### Data extracts
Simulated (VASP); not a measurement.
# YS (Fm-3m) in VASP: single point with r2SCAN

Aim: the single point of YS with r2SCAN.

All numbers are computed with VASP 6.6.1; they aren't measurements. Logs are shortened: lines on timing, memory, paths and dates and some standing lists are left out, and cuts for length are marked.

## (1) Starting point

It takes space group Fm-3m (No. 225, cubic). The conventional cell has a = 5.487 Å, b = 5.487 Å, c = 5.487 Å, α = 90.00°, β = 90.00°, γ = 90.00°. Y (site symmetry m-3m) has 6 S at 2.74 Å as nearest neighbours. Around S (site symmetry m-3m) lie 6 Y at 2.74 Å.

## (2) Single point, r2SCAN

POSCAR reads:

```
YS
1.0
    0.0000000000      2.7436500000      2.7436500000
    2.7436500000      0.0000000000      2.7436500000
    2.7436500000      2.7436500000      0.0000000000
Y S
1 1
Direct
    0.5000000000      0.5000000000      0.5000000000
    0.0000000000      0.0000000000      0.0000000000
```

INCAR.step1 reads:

### Work request
From the records above, repeat exactly the lines from the one with "# YS (Fm-3m)" through the one with "It takes space", both included.

### Exercise answer
# YS (Fm-3m) in VASP: single point with r2SCAN

Aim: the single point of YS with r2SCAN.

All numbers are computed with VASP 6.6.1; they aren't measurements. Logs are shortened: lines on timing, memory, paths and dates and some standing lists are left out, and cuts for length are marked.

## (1) Starting point

It takes space group Fm-3m (No. 225, cubic). The conventional cell has a = 5.487 Å, b = 5.487 Å, c = 5.487 Å, α = 90.00°, β = 90.00°, γ = 90.00°. Y (site symmetry m-3m) has 6 S at 2.74 Å as nearest neighbours. Around S (site symmetry m-3m) lie 6 Y at 2.74 Å.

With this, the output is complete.